*Exercise*
Retype the entries word for word, leaving nothing out.

*Dataset entries*
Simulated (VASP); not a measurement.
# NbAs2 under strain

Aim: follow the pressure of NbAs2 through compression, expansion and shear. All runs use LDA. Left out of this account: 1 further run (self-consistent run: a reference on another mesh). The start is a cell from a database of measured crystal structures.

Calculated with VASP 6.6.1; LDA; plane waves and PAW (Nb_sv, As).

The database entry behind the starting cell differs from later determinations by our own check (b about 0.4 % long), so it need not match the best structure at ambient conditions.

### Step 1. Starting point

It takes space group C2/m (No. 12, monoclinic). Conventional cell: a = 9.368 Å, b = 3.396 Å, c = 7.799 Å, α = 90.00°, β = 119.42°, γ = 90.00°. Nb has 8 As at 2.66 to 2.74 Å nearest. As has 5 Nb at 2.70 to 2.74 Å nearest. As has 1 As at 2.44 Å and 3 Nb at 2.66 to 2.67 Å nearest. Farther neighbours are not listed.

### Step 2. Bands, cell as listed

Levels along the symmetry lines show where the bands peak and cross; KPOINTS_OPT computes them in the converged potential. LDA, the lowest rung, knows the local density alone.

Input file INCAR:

*Your solution*
Simulated (VASP); not a measurement.
# NbAs2 under strain

Aim: follow the pressure of NbAs2 through compression, expansion and shear. All runs use LDA. Left out of this account: 1 further run (self-consistent run: a reference on another mesh). The start is a cell from a database of measured crystal structures.

Calculated with VASP 6.6.1; LDA; plane waves and PAW (Nb_sv, As).

The database entry behind the starting cell differs from later determinations by our own check (b about 0.4 % long), so it need not match the best structure at ambient conditions.

### Step 1. Starting point

It takes space group C2/m (No. 12, monoclinic). Conventional cell: a = 9.368 Å, b = 3.396 Å, c = 7.799 Å, α = 90.00°, β = 119.42°, γ = 90.00°. Nb has 8 As at 2.66 to 2.74 Å nearest. As has 5 Nb at 2.70 to 2.74 Å nearest. As has 1 As at 2.44 Å and 3 Nb at 2.66 to 2.67 Å nearest. Farther neighbours are not listed.

### Step 2. Bands, cell as listed

Levels along the symmetry lines show where the bands peak and cross; KPOINTS_OPT computes them in the converged potential. LDA, the lowest rung, knows the local density alone.

Input file INCAR:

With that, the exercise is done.